=======

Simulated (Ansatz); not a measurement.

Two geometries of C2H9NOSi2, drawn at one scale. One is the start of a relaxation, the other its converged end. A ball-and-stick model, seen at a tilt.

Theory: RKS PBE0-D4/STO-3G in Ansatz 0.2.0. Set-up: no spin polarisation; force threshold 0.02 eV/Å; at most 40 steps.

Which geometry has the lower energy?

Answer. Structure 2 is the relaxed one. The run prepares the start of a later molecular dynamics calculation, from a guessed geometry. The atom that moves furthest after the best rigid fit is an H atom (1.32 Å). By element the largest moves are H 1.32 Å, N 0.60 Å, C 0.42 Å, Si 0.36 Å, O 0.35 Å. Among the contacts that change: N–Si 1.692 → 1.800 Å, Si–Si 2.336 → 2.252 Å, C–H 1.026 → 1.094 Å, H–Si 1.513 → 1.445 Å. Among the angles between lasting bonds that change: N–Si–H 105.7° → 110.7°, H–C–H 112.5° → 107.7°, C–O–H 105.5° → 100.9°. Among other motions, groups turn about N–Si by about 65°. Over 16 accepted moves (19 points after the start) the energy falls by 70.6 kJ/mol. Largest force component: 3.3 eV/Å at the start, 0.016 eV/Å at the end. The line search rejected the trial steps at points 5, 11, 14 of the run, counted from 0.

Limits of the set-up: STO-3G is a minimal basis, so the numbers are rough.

=======

Work request:
Transcribe, please, every line from the first line of the listing above through the line with "Two geometries of". Keep both ends and nothing else.

Solution:
Simulated (Ansatz); not a measurement.

Two geometries of C2H9NOSi2, drawn at one scale. One is the start of a relaxation, the other its converged end. A ball-and-stick model, seen at a tilt.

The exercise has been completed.